Exercise:
Find the line with "Consider the following." in the entries below, then reproduce it and every line after it down to and including the line with "volume (Å³) |", exactly.

##############################

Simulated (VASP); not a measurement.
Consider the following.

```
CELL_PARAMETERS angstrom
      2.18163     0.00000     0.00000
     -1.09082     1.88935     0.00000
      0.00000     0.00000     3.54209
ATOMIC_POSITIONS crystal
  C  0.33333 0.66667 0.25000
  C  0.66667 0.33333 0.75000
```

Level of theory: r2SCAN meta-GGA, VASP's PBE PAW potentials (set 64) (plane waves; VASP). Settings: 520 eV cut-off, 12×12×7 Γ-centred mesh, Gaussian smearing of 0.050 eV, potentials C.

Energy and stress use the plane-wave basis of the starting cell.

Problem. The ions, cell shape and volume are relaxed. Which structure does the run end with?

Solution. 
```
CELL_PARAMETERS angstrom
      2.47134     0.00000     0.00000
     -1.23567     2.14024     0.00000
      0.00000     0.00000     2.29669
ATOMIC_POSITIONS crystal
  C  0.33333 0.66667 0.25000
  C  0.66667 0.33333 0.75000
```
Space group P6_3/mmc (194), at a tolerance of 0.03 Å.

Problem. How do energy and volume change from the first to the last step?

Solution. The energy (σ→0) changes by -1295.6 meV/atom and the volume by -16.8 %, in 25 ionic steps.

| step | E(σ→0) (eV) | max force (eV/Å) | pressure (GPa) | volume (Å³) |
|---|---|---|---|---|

##############################

Solution:
Consider the following.

```
CELL_PARAMETERS angstrom
      2.18163     0.00000     0.00000
     -1.09082     1.88935     0.00000
      0.00000     0.00000     3.54209
ATOMIC_POSITIONS crystal
  C  0.33333 0.66667 0.25000
  C  0.66667 0.33333 0.75000
```

Level of theory: r2SCAN meta-GGA, VASP's PBE PAW potentials (set 64) (plane waves; VASP). Settings: 520 eV cut-off, 12×12×7 Γ-centred mesh, Gaussian smearing of 0.050 eV, potentials C.

Energy and stress use the plane-wave basis of the starting cell.

Problem. The ions, cell shape and volume are relaxed. Which structure does the run end with?

Solution. 
```
CELL_PARAMETERS angstrom
      2.47134     0.00000     0.00000
     -1.23567     2.14024     0.00000
      0.00000     0.00000     2.29669
ATOMIC_POSITIONS crystal
  C  0.33333 0.66667 0.25000
  C  0.66667 0.33333 0.75000
```
Space group P6_3/mmc (194), at a tolerance of 0.03 Å.

Problem. How do energy and volume change from the first to the last step?

Solution. The energy (σ→0) changes by -1295.6 meV/atom and the volume by -16.8 %, in 25 ionic steps.

| step | E(σ→0) (eV) | max force (eV/Å) | pressure (GPa) | volume (Å³) |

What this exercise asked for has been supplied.